Segment Open
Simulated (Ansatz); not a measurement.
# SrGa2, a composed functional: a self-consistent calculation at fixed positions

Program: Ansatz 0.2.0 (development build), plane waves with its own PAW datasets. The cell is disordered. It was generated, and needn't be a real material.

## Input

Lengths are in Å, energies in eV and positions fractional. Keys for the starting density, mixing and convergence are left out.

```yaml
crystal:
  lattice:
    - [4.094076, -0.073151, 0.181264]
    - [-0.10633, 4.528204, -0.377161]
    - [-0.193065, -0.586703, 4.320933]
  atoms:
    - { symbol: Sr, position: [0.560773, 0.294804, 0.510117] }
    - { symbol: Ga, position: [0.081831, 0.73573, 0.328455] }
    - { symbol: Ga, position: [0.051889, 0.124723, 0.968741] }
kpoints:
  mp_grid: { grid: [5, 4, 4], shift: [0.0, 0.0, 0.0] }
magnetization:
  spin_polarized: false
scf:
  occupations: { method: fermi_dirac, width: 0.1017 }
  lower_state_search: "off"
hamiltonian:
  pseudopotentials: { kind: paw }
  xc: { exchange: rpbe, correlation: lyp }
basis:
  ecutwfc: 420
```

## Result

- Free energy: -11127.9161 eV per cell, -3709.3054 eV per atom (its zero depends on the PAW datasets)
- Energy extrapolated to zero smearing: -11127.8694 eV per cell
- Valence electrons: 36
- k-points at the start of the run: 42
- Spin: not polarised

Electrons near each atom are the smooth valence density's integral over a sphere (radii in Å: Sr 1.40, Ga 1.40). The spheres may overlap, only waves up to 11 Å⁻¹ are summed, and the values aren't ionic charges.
Segment Closed

Work task:
Could you give the records again, exactly as they appear?

Exercise response:
Simulated (Ansatz); not a measurement.
# SrGa2, a composed functional: a self-consistent calculation at fixed positions

Program: Ansatz 0.2.0 (development build), plane waves with its own PAW datasets. The cell is disordered. It was generated, and needn't be a real material.

## Input

Lengths are in Å, energies in eV and positions fractional. Keys for the starting density, mixing and convergence are left out.

```yaml
crystal:
  lattice:
    - [4.094076, -0.073151, 0.181264]
    - [-0.10633, 4.528204, -0.377161]
    - [-0.193065, -0.586703, 4.320933]
  atoms:
    - { symbol: Sr, position: [0.560773, 0.294804, 0.510117] }
    - { symbol: Ga, position: [0.081831, 0.73573, 0.328455] }
    - { symbol: Ga, position: [0.051889, 0.124723, 0.968741] }
kpoints:
  mp_grid: { grid: [5, 4, 4], shift: [0.0, 0.0, 0.0] }
magnetization:
  spin_polarized: false
scf:
  occupations: { method: fermi_dirac, width: 0.1017 }
  lower_state_search: "off"
hamiltonian:
  pseudopotentials: { kind: paw }
  xc: { exchange: rpbe, correlation: lyp }
basis:
  ecutwfc: 420
```

## Result

- Free energy: -11127.9161 eV per cell, -3709.3054 eV per atom (its zero depends on the PAW datasets)
- Energy extrapolated to zero smearing: -11127.8694 eV per cell
- Valence electrons: 36
- k-points at the start of the run: 42
- Spin: not polarised

Electrons near each atom are the smooth valence density's integral over a sphere (radii in Å: Sr 1.40, Ga 1.40). The spheres may overlap, only waves up to 11 Å⁻¹ are summed, and the values aren't ionic charges.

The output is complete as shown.